▶ **Brief**: Please repeat exactly the lines below from the one containing "Fig. 1: The" down to the one containing "It belongs to", both included, and nothing else.

◇ ◇ ◇ ◇ ◇
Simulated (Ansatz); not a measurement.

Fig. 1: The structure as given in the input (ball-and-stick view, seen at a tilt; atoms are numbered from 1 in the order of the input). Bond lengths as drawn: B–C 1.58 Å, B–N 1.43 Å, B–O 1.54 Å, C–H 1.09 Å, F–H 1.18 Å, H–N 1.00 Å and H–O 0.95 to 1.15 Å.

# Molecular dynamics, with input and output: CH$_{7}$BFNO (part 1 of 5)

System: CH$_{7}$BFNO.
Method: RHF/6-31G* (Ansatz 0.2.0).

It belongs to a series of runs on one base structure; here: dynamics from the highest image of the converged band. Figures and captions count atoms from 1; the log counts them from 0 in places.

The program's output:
◇ ◇ ◇ ◇ ◇

▶ **Exercise response**:
Fig. 1: The structure as given in the input (ball-and-stick view, seen at a tilt; atoms are numbered from 1 in the order of the input). Bond lengths as drawn: B–C 1.58 Å, B–N 1.43 Å, B–O 1.54 Å, C–H 1.09 Å, F–H 1.18 Å, H–N 1.00 Å and H–O 0.95 to 1.15 Å.

# Molecular dynamics, with input and output: CH$_{7}$BFNO (part 1 of 5)

System: CH$_{7}$BFNO.
Method: RHF/6-31G* (Ansatz 0.2.0).

It belongs to a series of runs on one base structure; here: dynamics from the highest image of the converged band. Figures and captions count atoms from 1; the log counts them from 0 in places.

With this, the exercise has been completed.